ENTRIES SUPPLIED »
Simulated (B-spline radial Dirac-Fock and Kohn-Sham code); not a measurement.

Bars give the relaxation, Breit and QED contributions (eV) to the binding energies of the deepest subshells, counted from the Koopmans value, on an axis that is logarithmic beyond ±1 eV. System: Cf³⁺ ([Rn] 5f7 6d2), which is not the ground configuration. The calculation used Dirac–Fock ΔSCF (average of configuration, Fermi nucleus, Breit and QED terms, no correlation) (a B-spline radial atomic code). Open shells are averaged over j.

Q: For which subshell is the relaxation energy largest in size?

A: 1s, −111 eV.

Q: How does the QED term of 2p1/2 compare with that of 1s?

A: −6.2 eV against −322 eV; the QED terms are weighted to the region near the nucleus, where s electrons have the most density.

BRIEF » Without any alteration, the preceding material should be retyped in full.

WRITTEN REPLY »
Simulated (B-spline radial Dirac-Fock and Kohn-Sham code); not a measurement.

Bars give the relaxation, Breit and QED contributions (eV) to the binding energies of the deepest subshells, counted from the Koopmans value, on an axis that is logarithmic beyond ±1 eV. System: Cf³⁺ ([Rn] 5f7 6d2), which is not the ground configuration. The calculation used Dirac–Fock ΔSCF (average of configuration, Fermi nucleus, Breit and QED terms, no correlation) (a B-spline radial atomic code). Open shells are averaged over j.

Q: For which subshell is the relaxation energy largest in size?

A: 1s, −111 eV.

Q: How does the QED term of 2p1/2 compare with that of 1s?

A: −6.2 eV against −322 eV; the QED terms are weighted to the region near the nucleus, where s electrons have the most density.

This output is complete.